> REQUIRED ACTION:
In the entries below, find the line with "# LaP2Ru2 (I4/mmm) in VASP: notebook" and the line with "### Step 2. Single point, PBEsol". Reproduce those two lines and every line between them exactly, and nothing more.

> EXTRACTED DATA:
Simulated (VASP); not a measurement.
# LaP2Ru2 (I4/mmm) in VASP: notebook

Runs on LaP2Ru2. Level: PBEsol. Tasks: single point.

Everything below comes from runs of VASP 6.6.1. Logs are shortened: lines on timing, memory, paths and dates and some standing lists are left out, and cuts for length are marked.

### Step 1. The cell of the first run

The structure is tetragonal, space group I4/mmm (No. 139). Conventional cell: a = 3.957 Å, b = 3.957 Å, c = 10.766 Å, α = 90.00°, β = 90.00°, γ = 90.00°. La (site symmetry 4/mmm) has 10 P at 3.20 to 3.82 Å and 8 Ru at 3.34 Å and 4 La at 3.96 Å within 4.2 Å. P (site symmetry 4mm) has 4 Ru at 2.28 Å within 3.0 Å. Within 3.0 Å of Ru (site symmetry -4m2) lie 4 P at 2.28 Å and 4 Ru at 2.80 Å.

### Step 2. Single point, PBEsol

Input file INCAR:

> WRITTEN SOLUTION:
# LaP2Ru2 (I4/mmm) in VASP: notebook

Runs on LaP2Ru2. Level: PBEsol. Tasks: single point.

Everything below comes from runs of VASP 6.6.1. Logs are shortened: lines on timing, memory, paths and dates and some standing lists are left out, and cuts for length are marked.

### Step 1. The cell of the first run

The structure is tetragonal, space group I4/mmm (No. 139). Conventional cell: a = 3.957 Å, b = 3.957 Å, c = 10.766 Å, α = 90.00°, β = 90.00°, γ = 90.00°. La (site symmetry 4/mmm) has 10 P at 3.20 to 3.82 Å and 8 Ru at 3.34 Å and 4 La at 3.96 Å within 4.2 Å. P (site symmetry 4mm) has 4 Ru at 2.28 Å within 3.0 Å. Within 3.0 Å of Ru (site symmetry -4m2) lie 4 P at 2.28 Å and 4 Ru at 2.80 Å.

### Step 2. Single point, PBEsol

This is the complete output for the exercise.